○ ○ ○ ○ ○

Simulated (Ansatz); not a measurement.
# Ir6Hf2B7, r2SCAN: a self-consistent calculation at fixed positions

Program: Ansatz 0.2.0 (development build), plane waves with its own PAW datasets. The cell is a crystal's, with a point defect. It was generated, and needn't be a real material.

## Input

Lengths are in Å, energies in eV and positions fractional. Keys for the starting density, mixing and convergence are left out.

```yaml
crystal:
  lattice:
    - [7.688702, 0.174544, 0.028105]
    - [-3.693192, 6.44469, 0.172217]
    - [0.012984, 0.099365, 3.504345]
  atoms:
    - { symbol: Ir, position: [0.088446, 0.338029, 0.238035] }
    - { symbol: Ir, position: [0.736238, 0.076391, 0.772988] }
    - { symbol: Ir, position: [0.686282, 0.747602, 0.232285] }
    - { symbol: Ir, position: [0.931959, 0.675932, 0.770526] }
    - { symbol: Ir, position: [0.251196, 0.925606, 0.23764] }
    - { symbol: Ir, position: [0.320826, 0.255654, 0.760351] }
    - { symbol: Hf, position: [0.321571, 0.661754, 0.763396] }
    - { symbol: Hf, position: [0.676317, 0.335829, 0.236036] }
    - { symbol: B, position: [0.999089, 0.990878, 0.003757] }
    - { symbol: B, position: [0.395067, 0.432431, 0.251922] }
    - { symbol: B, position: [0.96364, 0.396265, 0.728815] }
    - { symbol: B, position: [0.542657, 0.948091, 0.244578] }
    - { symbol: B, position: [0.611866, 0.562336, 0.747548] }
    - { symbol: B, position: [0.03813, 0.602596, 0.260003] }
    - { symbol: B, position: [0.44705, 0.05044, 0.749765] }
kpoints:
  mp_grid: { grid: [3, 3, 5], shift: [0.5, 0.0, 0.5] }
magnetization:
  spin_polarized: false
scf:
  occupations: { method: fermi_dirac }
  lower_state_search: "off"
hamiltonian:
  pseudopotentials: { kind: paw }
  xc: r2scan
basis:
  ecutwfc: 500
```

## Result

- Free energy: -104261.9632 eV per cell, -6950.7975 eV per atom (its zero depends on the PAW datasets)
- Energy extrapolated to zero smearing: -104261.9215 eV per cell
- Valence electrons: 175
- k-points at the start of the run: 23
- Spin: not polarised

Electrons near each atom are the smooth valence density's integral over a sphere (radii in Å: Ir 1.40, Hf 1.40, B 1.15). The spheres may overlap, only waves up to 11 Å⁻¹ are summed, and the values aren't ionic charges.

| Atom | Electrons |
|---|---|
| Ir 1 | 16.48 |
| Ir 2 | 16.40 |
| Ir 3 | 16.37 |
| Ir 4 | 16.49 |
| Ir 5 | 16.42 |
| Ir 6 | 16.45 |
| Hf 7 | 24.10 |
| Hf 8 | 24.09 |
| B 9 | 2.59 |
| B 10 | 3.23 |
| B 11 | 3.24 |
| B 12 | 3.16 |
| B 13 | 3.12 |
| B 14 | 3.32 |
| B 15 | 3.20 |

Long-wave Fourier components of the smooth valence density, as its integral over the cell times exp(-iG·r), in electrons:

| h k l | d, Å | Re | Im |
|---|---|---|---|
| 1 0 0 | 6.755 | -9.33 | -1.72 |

○ ○ ○ ○ ○

WORK ITEM: What you return must be an exact retyping of the lines above starting at the line with "- Free energy: -104261.9632" and ending at the line with "14 | 3.32 |", and nothing besides.

ANSWER SECTION:
- Free energy: -104261.9632 eV per cell, -6950.7975 eV per atom (its zero depends on the PAW datasets)
- Energy extrapolated to zero smearing: -104261.9215 eV per cell
- Valence electrons: 175
- k-points at the start of the run: 23
- Spin: not polarised

Electrons near each atom are the smooth valence density's integral over a sphere (radii in Å: Ir 1.40, Hf 1.40, B 1.15). The spheres may overlap, only waves up to 11 Å⁻¹ are summed, and the values aren't ionic charges.

| Atom | Electrons |
|---|---|
| Ir 1 | 16.48 |
| Ir 2 | 16.40 |
| Ir 3 | 16.37 |
| Ir 4 | 16.49 |
| Ir 5 | 16.42 |
| Ir 6 | 16.45 |
| Hf 7 | 24.10 |
| Hf 8 | 24.09 |
| B 9 | 2.59 |
| B 10 | 3.23 |
| B 11 | 3.24 |
| B 12 | 3.16 |
| B 13 | 3.12 |
| B 14 | 3.32 |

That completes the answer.